*Exercise*.
Reproduce each line below with no alterations.

(Material shown begins)

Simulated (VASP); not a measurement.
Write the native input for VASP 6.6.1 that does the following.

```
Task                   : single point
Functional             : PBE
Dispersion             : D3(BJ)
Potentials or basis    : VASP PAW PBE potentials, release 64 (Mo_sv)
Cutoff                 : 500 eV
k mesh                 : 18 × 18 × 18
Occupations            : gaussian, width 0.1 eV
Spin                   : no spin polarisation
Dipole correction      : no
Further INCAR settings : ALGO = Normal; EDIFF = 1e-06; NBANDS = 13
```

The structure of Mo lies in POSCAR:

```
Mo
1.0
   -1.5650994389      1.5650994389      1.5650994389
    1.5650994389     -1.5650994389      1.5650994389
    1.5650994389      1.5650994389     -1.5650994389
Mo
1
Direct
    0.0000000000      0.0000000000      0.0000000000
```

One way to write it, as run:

(Material shown ends)

*Written answer*.
Simulated (VASP); not a measurement.
Write the native input for VASP 6.6.1 that does the following.

```
Task                   : single point
Functional             : PBE
Dispersion             : D3(BJ)
Potentials or basis    : VASP PAW PBE potentials, release 64 (Mo_sv)
Cutoff                 : 500 eV
k mesh                 : 18 × 18 × 18
Occupations            : gaussian, width 0.1 eV
Spin                   : no spin polarisation
Dipole correction      : no
Further INCAR settings : ALGO = Normal; EDIFF = 1e-06; NBANDS = 13
```

The structure of Mo lies in POSCAR:

```
Mo
1.0
   -1.5650994389      1.5650994389      1.5650994389
    1.5650994389     -1.5650994389      1.5650994389
    1.5650994389      1.5650994389     -1.5650994389
Mo
1
Direct
    0.0000000000      0.0000000000      0.0000000000
```

One way to write it, as run:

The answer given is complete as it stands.